Task item: Go through the entries below and print, exactly, the lines starting at the one with "formula unit) |" and ending at the one with "The gap is fitted", keeping both ends and no others.

Recorded information:
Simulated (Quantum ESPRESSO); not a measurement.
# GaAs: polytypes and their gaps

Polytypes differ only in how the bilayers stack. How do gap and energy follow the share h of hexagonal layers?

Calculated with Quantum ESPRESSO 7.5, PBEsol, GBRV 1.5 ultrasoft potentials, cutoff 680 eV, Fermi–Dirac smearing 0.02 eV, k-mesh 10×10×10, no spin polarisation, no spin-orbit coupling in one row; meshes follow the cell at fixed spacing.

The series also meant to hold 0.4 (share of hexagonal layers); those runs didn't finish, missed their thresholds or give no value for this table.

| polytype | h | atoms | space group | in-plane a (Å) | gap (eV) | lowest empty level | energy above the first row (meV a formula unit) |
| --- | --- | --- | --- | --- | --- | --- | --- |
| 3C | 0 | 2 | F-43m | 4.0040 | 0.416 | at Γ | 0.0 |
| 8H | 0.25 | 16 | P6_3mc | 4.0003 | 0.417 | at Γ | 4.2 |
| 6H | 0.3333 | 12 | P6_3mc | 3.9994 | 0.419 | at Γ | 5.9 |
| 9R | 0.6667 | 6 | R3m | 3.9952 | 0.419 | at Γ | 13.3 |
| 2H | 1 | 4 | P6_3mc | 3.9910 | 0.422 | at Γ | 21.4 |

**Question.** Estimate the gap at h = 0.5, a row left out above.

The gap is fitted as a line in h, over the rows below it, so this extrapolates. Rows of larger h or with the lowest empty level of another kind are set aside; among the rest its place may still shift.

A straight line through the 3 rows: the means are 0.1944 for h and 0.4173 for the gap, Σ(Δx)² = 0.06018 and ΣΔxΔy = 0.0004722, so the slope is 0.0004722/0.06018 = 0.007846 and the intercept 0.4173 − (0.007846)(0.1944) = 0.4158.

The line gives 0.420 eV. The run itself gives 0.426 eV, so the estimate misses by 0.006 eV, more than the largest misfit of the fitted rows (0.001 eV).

Answer space:
| polytype | h | atoms | space group | in-plane a (Å) | gap (eV) | lowest empty level | energy above the first row (meV a formula unit) |
| --- | --- | --- | --- | --- | --- | --- | --- |
| 3C | 0 | 2 | F-43m | 4.0040 | 0.416 | at Γ | 0.0 |
| 8H | 0.25 | 16 | P6_3mc | 4.0003 | 0.417 | at Γ | 4.2 |
| 6H | 0.3333 | 12 | P6_3mc | 3.9994 | 0.419 | at Γ | 5.9 |
| 9R | 0.6667 | 6 | R3m | 3.9952 | 0.419 | at Γ | 13.3 |
| 2H | 1 | 4 | P6_3mc | 3.9910 | 0.422 | at Γ | 21.4 |

**Question.** Estimate the gap at h = 0.5, a row left out above.

The gap is fitted as a line in h, over the rows below it, so this extrapolates. Rows of larger h or with the lowest empty level of another kind are set aside; among the rest its place may still shift.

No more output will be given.